- Exercise
Nothing should differ between your output and the entries below.

^^^^

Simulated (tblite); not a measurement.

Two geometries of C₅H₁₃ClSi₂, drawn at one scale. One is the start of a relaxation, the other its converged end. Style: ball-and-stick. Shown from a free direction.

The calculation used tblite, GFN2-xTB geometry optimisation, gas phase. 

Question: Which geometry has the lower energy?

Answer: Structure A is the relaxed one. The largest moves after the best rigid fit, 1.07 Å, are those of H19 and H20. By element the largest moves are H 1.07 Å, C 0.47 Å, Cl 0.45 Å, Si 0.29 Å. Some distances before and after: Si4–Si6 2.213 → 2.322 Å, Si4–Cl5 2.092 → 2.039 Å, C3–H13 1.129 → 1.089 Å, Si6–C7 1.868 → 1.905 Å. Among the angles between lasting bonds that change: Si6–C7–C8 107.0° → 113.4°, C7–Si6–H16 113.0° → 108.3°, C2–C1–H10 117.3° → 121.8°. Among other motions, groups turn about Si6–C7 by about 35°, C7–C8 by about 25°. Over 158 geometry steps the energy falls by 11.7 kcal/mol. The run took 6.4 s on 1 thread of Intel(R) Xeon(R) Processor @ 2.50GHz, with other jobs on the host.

^^^^

- Problem solution
Simulated (tblite); not a measurement.

Two geometries of C₅H₁₃ClSi₂, drawn at one scale. One is the start of a relaxation, the other its converged end. Style: ball-and-stick. Shown from a free direction.

The calculation used tblite, GFN2-xTB geometry optimisation, gas phase. 

Question: Which geometry has the lower energy?

Answer: Structure A is the relaxed one. The largest moves after the best rigid fit, 1.07 Å, are those of H19 and H20. By element the largest moves are H 1.07 Å, C 0.47 Å, Cl 0.45 Å, Si 0.29 Å. Some distances before and after: Si4–Si6 2.213 → 2.322 Å, Si4–Cl5 2.092 → 2.039 Å, C3–H13 1.129 → 1.089 Å, Si6–C7 1.868 → 1.905 Å. Among the angles between lasting bonds that change: Si6–C7–C8 107.0° → 113.4°, C7–Si6–H16 113.0° → 108.3°, C2–C1–H10 117.3° → 121.8°. Among other motions, groups turn about Si6–C7 by about 35°, C7–C8 by about 25°. Over 158 geometry steps the energy falls by 11.7 kcal/mol. The run took 6.4 s on 1 thread of Intel(R) Xeon(R) Processor @ 2.50GHz, with other jobs on the host.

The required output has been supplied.